Instruction for the data below: set down exactly the lines from the line with "### The system as given" to the line with "The symmetry is", inclusive, and no others.

EXTRACTED INFORMATION Block Start
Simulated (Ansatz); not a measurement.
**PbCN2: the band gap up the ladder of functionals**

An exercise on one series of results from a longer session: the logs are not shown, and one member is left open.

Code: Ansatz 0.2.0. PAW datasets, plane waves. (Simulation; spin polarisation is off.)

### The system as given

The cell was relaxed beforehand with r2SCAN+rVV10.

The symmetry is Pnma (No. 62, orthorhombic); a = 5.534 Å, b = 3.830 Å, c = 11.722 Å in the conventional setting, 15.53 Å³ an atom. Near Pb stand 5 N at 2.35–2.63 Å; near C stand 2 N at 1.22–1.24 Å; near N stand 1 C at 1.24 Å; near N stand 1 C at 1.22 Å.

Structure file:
EXTRACTED INFORMATION Block End

■ EXERCISE OUTPUT ■
### The system as given

The cell was relaxed beforehand with r2SCAN+rVV10.

The symmetry is Pnma (No. 62, orthorhombic); a = 5.534 Å, b = 3.830 Å, c = 11.722 Å in the conventional setting, 15.53 Å³ an atom. Near Pb stand 5 N at 2.35–2.63 Å; near C stand 2 N at 1.22–1.24 Å; near N stand 1 C at 1.24 Å; near N stand 1 C at 1.22 Å.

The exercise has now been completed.